=== Begin Enclosure ===

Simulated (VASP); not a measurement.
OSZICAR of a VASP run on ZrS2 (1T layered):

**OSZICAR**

=== End Enclosure ===

Work item – Nothing but the lines from the beginning of the records through the line with "OSZICAR of a" should appear, each printed exactly.

Expected answer –
Simulated (VASP); not a measurement.
OSZICAR of a VASP run on ZrS2 (1T layered):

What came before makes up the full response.